REQUIRED ACTION ▸ Give back an exact copy of the lines below, from the first through the line with "Q: Where is the spin, and how is it ordered?"; please stop there.

RECORD EXTRACTS ▸
━━━━━━

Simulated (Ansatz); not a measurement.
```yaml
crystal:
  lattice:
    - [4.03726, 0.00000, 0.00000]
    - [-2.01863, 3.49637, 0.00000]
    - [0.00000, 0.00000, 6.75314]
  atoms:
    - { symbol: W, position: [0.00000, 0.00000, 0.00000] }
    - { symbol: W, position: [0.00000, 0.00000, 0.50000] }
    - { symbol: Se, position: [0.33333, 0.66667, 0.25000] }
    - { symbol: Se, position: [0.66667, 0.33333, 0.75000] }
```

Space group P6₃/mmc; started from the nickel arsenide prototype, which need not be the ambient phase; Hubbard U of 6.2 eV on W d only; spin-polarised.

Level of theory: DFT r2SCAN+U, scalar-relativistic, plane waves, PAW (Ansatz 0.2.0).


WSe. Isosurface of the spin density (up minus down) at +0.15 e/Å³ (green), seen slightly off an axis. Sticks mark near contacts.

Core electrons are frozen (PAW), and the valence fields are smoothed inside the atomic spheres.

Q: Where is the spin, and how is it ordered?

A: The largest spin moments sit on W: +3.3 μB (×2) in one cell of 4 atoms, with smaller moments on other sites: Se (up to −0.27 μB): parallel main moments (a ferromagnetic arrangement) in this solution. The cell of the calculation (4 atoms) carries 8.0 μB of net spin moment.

━━━━━━

EXERCISE OUTPUT ▸
Simulated (Ansatz); not a measurement.
```yaml
crystal:
  lattice:
    - [4.03726, 0.00000, 0.00000]
    - [-2.01863, 3.49637, 0.00000]
    - [0.00000, 0.00000, 6.75314]
  atoms:
    - { symbol: W, position: [0.00000, 0.00000, 0.00000] }
    - { symbol: W, position: [0.00000, 0.00000, 0.50000] }
    - { symbol: Se, position: [0.33333, 0.66667, 0.25000] }
    - { symbol: Se, position: [0.66667, 0.33333, 0.75000] }
```

Space group P6₃/mmc; started from the nickel arsenide prototype, which need not be the ambient phase; Hubbard U of 6.2 eV on W d only; spin-polarised.

Level of theory: DFT r2SCAN+U, scalar-relativistic, plane waves, PAW (Ansatz 0.2.0).


WSe. Isosurface of the spin density (up minus down) at +0.15 e/Å³ (green), seen slightly off an axis. Sticks mark near contacts.

Core electrons are frozen (PAW), and the valence fields are smoothed inside the atomic spheres.

Q: Where is the spin, and how is it ordered?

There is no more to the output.